■ Requirement ■
When the line containing "Be3TeSe2 is run" appears in the data below, begin copying there and stop only after the line containing "## 1. The cell of the first run".

■ Provided information ■

**********

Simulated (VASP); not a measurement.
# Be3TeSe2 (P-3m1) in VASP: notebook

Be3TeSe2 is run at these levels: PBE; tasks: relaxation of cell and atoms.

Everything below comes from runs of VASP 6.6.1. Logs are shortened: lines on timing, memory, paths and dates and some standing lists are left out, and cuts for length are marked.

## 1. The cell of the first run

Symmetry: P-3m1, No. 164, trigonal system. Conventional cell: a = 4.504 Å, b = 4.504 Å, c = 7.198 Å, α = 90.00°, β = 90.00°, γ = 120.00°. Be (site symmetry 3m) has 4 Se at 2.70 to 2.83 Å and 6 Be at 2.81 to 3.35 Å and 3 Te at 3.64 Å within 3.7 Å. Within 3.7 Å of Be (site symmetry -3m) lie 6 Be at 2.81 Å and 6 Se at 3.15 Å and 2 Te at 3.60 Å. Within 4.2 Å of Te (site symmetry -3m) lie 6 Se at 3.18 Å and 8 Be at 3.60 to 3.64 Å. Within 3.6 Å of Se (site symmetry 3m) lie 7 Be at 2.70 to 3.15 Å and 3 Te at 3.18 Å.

**********

■ Reply ■
Be3TeSe2 is run at these levels: PBE; tasks: relaxation of cell and atoms.

Everything below comes from runs of VASP 6.6.1. Logs are shortened: lines on timing, memory, paths and dates and some standing lists are left out, and cuts for length are marked.

## 1. The cell of the first run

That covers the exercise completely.